*Assigned task*
Please give again, word for word, the lines that lie between the start of the listing below and the line with "## 5. NMR shifts: GIAO KT3/pcSseg-1", both included.

*Stored data*
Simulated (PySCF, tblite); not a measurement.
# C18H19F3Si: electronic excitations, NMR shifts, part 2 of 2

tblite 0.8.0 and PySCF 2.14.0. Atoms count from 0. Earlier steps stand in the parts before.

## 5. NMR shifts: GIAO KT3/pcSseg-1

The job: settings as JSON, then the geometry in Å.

*Task answer*
Simulated (PySCF, tblite); not a measurement.
# C18H19F3Si: electronic excitations, NMR shifts, part 2 of 2

tblite 0.8.0 and PySCF 2.14.0. Atoms count from 0. Earlier steps stand in the parts before.

## 5. NMR shifts: GIAO KT3/pcSseg-1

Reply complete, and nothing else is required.